** Opening Record set block **

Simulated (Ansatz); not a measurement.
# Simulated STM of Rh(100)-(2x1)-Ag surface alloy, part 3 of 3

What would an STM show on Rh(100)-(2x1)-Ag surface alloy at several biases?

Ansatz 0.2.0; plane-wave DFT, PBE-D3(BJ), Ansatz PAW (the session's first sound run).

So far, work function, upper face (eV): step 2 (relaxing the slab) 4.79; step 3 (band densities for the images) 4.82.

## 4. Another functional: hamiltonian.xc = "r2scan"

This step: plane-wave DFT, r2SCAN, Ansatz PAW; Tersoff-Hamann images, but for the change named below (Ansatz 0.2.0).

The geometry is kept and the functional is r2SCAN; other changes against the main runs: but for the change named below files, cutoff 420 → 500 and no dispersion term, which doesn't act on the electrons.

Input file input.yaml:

** Closing Record set block **

Copy out every record exactly; leave nothing out.

Simulated (Ansatz); not a measurement.
# Simulated STM of Rh(100)-(2x1)-Ag surface alloy, part 3 of 3

What would an STM show on Rh(100)-(2x1)-Ag surface alloy at several biases?

Ansatz 0.2.0; plane-wave DFT, PBE-D3(BJ), Ansatz PAW (the session's first sound run).

So far, work function, upper face (eV): step 2 (relaxing the slab) 4.79; step 3 (band densities for the images) 4.82.

## 4. Another functional: hamiltonian.xc = "r2scan"

This step: plane-wave DFT, r2SCAN, Ansatz PAW; Tersoff-Hamann images, but for the change named below (Ansatz 0.2.0).

The geometry is kept and the functional is r2SCAN; other changes against the main runs: but for the change named below files, cutoff 420 → 500 and no dispersion term, which doesn't act on the electrons.

Input file input.yaml:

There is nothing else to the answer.